Dataset excerpts
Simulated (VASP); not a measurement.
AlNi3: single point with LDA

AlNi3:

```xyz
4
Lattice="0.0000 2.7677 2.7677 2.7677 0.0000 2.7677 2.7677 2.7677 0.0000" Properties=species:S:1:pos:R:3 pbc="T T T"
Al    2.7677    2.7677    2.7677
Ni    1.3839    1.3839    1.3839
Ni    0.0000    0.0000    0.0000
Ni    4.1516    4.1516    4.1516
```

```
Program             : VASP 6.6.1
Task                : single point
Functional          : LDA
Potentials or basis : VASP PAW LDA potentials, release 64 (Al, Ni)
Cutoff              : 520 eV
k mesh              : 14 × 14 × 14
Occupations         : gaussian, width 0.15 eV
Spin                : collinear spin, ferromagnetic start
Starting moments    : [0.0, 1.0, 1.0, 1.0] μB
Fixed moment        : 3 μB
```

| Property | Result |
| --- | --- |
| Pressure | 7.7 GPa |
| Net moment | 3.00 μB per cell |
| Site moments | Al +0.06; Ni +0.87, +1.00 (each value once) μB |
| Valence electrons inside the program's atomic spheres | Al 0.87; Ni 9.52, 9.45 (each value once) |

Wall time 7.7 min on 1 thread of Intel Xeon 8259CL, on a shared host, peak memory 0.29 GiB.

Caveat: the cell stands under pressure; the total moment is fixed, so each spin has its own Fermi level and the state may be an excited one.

Work request
Restate verbatim all lines from the start of the data through the line containing "Wall time 7.7", with both ends kept.

Response
Simulated (VASP); not a measurement.
AlNi3: single point with LDA

AlNi3:

```xyz
4
Lattice="0.0000 2.7677 2.7677 2.7677 0.0000 2.7677 2.7677 2.7677 0.0000" Properties=species:S:1:pos:R:3 pbc="T T T"
Al    2.7677    2.7677    2.7677
Ni    1.3839    1.3839    1.3839
Ni    0.0000    0.0000    0.0000
Ni    4.1516    4.1516    4.1516
```

```
Program             : VASP 6.6.1
Task                : single point
Functional          : LDA
Potentials or basis : VASP PAW LDA potentials, release 64 (Al, Ni)
Cutoff              : 520 eV
k mesh              : 14 × 14 × 14
Occupations         : gaussian, width 0.15 eV
Spin                : collinear spin, ferromagnetic start
Starting moments    : [0.0, 1.0, 1.0, 1.0] μB
Fixed moment        : 3 μB
```

| Property | Result |
| --- | --- |
| Pressure | 7.7 GPa |
| Net moment | 3.00 μB per cell |
| Site moments | Al +0.06; Ni +0.87, +1.00 (each value once) μB |
| Valence electrons inside the program's atomic spheres | Al 0.87; Ni 9.52, 9.45 (each value once) |

Wall time 7.7 min on 1 thread of Intel Xeon 8259CL, on a shared host, peak memory 0.29 GiB.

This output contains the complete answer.